> Work order:
Give back exactly the stretch of data below from the line holding "Program: VASP 6.6.1." through the line holding "## 1. Set-up", both ends included, and leave the remaining lines out.

> Given entries:
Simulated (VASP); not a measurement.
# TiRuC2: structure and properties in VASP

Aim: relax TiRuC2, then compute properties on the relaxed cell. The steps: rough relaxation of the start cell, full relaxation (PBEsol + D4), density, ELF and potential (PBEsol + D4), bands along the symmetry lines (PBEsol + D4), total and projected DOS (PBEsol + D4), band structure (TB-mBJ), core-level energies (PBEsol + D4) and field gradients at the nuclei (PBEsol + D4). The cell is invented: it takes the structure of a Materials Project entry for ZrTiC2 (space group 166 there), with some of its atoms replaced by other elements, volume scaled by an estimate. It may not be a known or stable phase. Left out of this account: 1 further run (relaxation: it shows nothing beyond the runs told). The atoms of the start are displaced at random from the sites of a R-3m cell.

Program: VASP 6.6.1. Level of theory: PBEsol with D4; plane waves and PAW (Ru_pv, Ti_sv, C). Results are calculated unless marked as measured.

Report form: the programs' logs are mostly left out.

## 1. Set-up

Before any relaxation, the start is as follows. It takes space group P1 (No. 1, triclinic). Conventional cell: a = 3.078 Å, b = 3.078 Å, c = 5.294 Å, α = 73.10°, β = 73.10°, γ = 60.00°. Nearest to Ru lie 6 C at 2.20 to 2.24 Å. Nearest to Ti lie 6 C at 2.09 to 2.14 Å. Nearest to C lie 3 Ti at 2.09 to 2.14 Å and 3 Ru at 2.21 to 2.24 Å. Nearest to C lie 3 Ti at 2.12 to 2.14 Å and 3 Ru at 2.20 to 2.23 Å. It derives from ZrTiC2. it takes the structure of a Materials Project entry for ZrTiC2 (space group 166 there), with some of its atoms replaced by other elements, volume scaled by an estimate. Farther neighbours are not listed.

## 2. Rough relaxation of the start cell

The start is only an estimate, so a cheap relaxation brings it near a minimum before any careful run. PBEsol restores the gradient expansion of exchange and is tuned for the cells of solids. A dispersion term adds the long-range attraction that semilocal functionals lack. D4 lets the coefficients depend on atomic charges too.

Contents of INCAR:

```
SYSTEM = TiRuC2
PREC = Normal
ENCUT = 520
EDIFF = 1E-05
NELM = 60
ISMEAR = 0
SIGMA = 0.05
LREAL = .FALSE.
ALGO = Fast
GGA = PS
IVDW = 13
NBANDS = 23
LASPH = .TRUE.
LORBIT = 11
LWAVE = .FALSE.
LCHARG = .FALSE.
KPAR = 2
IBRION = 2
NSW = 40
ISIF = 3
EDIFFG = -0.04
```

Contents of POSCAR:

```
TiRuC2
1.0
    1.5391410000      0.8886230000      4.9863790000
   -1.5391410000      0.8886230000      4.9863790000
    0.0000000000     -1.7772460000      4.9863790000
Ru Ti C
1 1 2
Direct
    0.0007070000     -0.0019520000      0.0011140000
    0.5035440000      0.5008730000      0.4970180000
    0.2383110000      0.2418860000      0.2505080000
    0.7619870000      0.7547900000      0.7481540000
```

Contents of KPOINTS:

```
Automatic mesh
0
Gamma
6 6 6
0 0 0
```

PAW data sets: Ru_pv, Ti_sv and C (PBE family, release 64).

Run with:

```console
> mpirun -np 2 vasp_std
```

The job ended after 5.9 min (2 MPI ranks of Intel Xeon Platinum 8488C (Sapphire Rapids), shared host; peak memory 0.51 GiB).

> Problem solution:
Program: VASP 6.6.1. Level of theory: PBEsol with D4; plane waves and PAW (Ru_pv, Ti_sv, C). Results are calculated unless marked as measured.

Report form: the programs' logs are mostly left out.

## 1. Set-up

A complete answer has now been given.